Every line of the material is to be repeated exactly as it stands.

○ ○ ○ ○ ○ ○ ○

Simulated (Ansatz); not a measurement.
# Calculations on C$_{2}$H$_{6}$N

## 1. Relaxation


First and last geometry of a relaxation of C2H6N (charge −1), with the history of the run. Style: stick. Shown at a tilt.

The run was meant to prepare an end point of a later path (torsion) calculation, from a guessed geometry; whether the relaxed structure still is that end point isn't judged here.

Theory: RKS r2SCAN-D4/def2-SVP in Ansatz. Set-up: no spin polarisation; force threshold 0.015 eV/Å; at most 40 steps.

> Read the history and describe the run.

○ ○ ○ ○ ○ ○ ○

* [Answer space]:
Simulated (Ansatz); not a measurement.
# Calculations on C$_{2}$H$_{6}$N

## 1. Relaxation


First and last geometry of a relaxation of C2H6N (charge −1), with the history of the run. Style: stick. Shown at a tilt.

The run was meant to prepare an end point of a later path (torsion) calculation, from a guessed geometry; whether the relaxed structure still is that end point isn't judged here.

Theory: RKS r2SCAN-D4/def2-SVP in Ansatz. Set-up: no spin polarisation; force threshold 0.015 eV/Å; at most 40 steps.

> Read the history and describe the run.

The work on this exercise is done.